--- START ---
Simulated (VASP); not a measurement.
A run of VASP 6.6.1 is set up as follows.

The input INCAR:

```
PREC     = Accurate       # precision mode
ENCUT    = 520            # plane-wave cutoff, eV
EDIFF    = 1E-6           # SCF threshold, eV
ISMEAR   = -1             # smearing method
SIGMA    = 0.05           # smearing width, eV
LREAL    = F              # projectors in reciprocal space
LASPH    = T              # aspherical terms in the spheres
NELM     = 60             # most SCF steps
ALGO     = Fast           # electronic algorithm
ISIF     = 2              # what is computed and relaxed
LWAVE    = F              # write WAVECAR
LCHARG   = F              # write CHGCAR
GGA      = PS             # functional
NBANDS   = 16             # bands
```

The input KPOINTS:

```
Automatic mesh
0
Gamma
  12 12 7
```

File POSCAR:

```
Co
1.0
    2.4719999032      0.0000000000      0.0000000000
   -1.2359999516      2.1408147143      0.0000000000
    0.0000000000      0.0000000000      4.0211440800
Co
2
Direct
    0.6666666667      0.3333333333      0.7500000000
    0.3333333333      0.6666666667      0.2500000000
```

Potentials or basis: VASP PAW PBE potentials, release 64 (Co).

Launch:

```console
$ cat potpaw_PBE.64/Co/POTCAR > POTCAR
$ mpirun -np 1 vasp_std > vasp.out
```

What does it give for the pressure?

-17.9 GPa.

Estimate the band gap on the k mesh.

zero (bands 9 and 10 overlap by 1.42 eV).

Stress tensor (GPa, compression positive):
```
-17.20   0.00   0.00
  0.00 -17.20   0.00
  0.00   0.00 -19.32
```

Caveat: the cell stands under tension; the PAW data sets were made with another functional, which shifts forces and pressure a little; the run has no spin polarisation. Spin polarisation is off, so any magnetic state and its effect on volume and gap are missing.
--- END ---

ASSIGNED TASK
Could you write out exactly the lines above, starting at the first one and ending with the line that has "Estimate the band gap on the k mesh."?

WORKED SOLUTION
Simulated (VASP); not a measurement.
A run of VASP 6.6.1 is set up as follows.

The input INCAR:

```
PREC     = Accurate       # precision mode
ENCUT    = 520            # plane-wave cutoff, eV
EDIFF    = 1E-6           # SCF threshold, eV
ISMEAR   = -1             # smearing method
SIGMA    = 0.05           # smearing width, eV
LREAL    = F              # projectors in reciprocal space
LASPH    = T              # aspherical terms in the spheres
NELM     = 60             # most SCF steps
ALGO     = Fast           # electronic algorithm
ISIF     = 2              # what is computed and relaxed
LWAVE    = F              # write WAVECAR
LCHARG   = F              # write CHGCAR
GGA      = PS             # functional
NBANDS   = 16             # bands
```

The input KPOINTS:

```
Automatic mesh
0
Gamma
  12 12 7
```

File POSCAR:

```
Co
1.0
    2.4719999032      0.0000000000      0.0000000000
   -1.2359999516      2.1408147143      0.0000000000
    0.0000000000      0.0000000000      4.0211440800
Co
2
Direct
    0.6666666667      0.3333333333      0.7500000000
    0.3333333333      0.6666666667      0.2500000000
```

Potentials or basis: VASP PAW PBE potentials, release 64 (Co).

Launch:

```console
$ cat potpaw_PBE.64/Co/POTCAR > POTCAR
$ mpirun -np 1 vasp_std > vasp.out
```

What does it give for the pressure?

-17.9 GPa.

Estimate the band gap on the k mesh.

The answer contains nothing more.